----- Extracted entries -----

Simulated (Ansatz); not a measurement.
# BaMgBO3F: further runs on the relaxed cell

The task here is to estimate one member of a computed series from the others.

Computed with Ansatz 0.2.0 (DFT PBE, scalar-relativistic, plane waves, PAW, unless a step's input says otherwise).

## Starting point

-----

__Work item__. The records above should be restated exactly, line for line.

__Problem solution__.
Simulated (Ansatz); not a measurement.
# BaMgBO3F: further runs on the relaxed cell

The task here is to estimate one member of a computed series from the others.

Computed with Ansatz 0.2.0 (DFT PBE, scalar-relativistic, plane waves, PAW, unless a step's input says otherwise).

## Starting point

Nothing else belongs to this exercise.